Every record must be copied exactly.

▸ **Recorded data**
..............................
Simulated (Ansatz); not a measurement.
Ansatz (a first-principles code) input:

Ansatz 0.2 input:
..............................

▸ **Exercise result**
Simulated (Ansatz); not a measurement.
Ansatz (a first-principles code) input:

Ansatz 0.2 input:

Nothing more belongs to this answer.